* DATA FOR REVIEW
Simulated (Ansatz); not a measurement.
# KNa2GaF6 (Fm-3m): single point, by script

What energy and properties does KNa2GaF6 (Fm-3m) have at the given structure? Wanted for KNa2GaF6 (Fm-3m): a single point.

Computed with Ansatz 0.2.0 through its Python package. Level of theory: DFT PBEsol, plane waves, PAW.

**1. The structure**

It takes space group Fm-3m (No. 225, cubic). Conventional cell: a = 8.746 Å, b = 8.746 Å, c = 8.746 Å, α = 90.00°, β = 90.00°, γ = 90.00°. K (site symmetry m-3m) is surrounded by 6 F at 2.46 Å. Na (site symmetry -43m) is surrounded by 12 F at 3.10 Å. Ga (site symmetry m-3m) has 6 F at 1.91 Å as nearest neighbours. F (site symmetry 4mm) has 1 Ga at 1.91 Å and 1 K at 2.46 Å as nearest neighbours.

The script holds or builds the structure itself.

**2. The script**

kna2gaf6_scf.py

* WORK INSTRUCTION
Transcribe the records above from the line holding "# KNa2GaF6 (Fm-3m): single point, by script" down to the line holding "Computed with Ansatz", inclusive, without adding anything.

* REPLY
# KNa2GaF6 (Fm-3m): single point, by script

What energy and properties does KNa2GaF6 (Fm-3m) have at the given structure? Wanted for KNa2GaF6 (Fm-3m): a single point.

Computed with Ansatz 0.2.0 through its Python package. Level of theory: DFT PBEsol, plane waves, PAW.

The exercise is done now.